=== Begin Enclosure ===

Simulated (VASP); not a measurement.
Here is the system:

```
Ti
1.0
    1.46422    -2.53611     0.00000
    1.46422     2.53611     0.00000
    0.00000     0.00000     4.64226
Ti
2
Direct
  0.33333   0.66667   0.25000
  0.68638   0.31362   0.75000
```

=== End Enclosure ===

> [ACTION ITEM] Each record shown above must be reproduced exactly.

> [WRITTEN SOLUTION]
Simulated (VASP); not a measurement.
Here is the system:

```
Ti
1.0
    1.46422    -2.53611     0.00000
    1.46422     2.53611     0.00000
    0.00000     0.00000     4.64226
Ti
2
Direct
  0.33333   0.66667   0.25000
  0.68638   0.31362   0.75000
```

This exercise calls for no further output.